***

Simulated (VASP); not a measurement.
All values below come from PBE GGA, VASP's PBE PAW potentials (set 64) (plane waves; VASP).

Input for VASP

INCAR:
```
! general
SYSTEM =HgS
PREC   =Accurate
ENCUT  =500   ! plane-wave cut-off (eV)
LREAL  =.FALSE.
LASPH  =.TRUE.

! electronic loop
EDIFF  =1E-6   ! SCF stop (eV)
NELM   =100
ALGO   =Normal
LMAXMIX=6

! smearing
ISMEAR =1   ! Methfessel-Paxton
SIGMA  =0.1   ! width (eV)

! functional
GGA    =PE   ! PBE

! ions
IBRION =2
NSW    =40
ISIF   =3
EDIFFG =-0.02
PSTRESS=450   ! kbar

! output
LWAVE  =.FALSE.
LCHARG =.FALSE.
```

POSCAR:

***

• **ASSIGNMENT**:
Every line above is to be transcribed exactly.

• **WRITTEN SOLUTION**:
Simulated (VASP); not a measurement.
All values below come from PBE GGA, VASP's PBE PAW potentials (set 64) (plane waves; VASP).

Input for VASP

INCAR:
```
! general
SYSTEM =HgS
PREC   =Accurate
ENCUT  =500   ! plane-wave cut-off (eV)
LREAL  =.FALSE.
LASPH  =.TRUE.

! electronic loop
EDIFF  =1E-6   ! SCF stop (eV)
NELM   =100
ALGO   =Normal
LMAXMIX=6

! smearing
ISMEAR =1   ! Methfessel-Paxton
SIGMA  =0.1   ! width (eV)

! functional
GGA    =PE   ! PBE

! ions
IBRION =2
NSW    =40
ISIF   =3
EDIFFG =-0.02
PSTRESS=450   ! kbar

! output
LWAVE  =.FALSE.
LCHARG =.FALSE.
```

POSCAR:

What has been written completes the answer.